▶ _Action item_:
Your answer should consist only of the lines below from the one with "under a gate**" through the one with "- settings of", copied exactly.

== Segment start ==

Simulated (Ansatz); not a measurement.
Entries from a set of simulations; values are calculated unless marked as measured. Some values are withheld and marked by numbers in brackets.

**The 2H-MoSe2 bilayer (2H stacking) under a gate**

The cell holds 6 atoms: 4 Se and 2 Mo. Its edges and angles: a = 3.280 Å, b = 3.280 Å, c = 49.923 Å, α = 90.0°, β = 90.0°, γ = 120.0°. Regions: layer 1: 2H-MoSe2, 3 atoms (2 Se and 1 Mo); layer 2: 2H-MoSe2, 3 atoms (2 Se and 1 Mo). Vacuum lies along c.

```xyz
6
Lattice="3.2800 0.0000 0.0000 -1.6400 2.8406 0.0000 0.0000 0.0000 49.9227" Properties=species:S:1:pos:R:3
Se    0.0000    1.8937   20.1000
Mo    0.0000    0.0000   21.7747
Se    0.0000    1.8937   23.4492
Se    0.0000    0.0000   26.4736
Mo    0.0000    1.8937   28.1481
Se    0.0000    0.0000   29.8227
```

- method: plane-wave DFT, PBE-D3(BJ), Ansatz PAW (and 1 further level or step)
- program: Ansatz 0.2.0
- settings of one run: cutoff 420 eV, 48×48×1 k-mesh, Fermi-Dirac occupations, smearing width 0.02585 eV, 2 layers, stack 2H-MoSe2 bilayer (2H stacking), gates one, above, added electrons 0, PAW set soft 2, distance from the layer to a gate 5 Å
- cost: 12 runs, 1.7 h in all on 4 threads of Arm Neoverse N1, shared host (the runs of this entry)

== Segment end ==

▶ _Solution_:
**The 2H-MoSe2 bilayer (2H stacking) under a gate**

The cell holds 6 atoms: 4 Se and 2 Mo. Its edges and angles: a = 3.280 Å, b = 3.280 Å, c = 49.923 Å, α = 90.0°, β = 90.0°, γ = 120.0°. Regions: layer 1: 2H-MoSe2, 3 atoms (2 Se and 1 Mo); layer 2: 2H-MoSe2, 3 atoms (2 Se and 1 Mo). Vacuum lies along c.

```xyz
6
Lattice="3.2800 0.0000 0.0000 -1.6400 2.8406 0.0000 0.0000 0.0000 49.9227" Properties=species:S:1:pos:R:3
Se    0.0000    1.8937   20.1000
Mo    0.0000    0.0000   21.7747
Se    0.0000    1.8937   23.4492
Se    0.0000    0.0000   26.4736
Mo    0.0000    1.8937   28.1481
Se    0.0000    0.0000   29.8227
```

- method: plane-wave DFT, PBE-D3(BJ), Ansatz PAW (and 1 further level or step)
- program: Ansatz 0.2.0
- settings of one run: cutoff 420 eV, 48×48×1 k-mesh, Fermi-Dirac occupations, smearing width 0.02585 eV, 2 layers, stack 2H-MoSe2 bilayer (2H stacking), gates one, above, added electrons 0, PAW set soft 2, distance from the layer to a gate 5 Å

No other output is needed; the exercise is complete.